====================

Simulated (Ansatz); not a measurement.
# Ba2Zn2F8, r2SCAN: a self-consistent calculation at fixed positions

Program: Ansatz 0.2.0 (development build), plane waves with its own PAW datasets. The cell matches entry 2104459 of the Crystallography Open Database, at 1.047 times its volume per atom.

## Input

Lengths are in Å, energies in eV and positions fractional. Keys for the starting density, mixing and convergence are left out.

====================

• [Work task] Repeat the entire listing exactly.

• [Response]
Simulated (Ansatz); not a measurement.
# Ba2Zn2F8, r2SCAN: a self-consistent calculation at fixed positions

Program: Ansatz 0.2.0 (development build), plane waves with its own PAW datasets. The cell matches entry 2104459 of the Crystallography Open Database, at 1.047 times its volume per atom.

## Input

Lengths are in Å, energies in eV and positions fractional. Keys for the starting density, mixing and convergence are left out.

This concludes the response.